Assignment: Starting at the first line of the data below, retype every line up to and including the one containing "Change: spin-orbit coupling".

Dataset excerpts:
------------------------
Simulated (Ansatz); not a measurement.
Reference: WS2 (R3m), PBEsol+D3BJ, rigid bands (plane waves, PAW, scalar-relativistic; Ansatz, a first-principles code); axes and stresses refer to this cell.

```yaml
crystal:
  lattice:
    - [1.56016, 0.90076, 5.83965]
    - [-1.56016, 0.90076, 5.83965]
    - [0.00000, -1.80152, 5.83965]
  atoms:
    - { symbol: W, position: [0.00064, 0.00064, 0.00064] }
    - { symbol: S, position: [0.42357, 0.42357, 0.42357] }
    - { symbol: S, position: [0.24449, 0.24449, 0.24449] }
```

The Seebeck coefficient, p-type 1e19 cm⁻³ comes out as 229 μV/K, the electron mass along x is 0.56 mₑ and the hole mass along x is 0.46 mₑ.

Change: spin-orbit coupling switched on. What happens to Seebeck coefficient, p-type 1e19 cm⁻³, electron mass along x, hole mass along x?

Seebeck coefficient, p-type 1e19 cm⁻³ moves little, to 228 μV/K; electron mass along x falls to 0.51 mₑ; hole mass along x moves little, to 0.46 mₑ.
------------------------

Exercise output:
Simulated (Ansatz); not a measurement.
Reference: WS2 (R3m), PBEsol+D3BJ, rigid bands (plane waves, PAW, scalar-relativistic; Ansatz, a first-principles code); axes and stresses refer to this cell.

```yaml
crystal:
  lattice:
    - [1.56016, 0.90076, 5.83965]
    - [-1.56016, 0.90076, 5.83965]
    - [0.00000, -1.80152, 5.83965]
  atoms:
    - { symbol: W, position: [0.00064, 0.00064, 0.00064] }
    - { symbol: S, position: [0.42357, 0.42357, 0.42357] }
    - { symbol: S, position: [0.24449, 0.24449, 0.24449] }
```

The Seebeck coefficient, p-type 1e19 cm⁻³ comes out as 229 μV/K, the electron mass along x is 0.56 mₑ and the hole mass along x is 0.46 mₑ.

Change: spin-orbit coupling switched on. What happens to Seebeck coefficient, p-type 1e19 cm⁻³, electron mass along x, hole mass along x?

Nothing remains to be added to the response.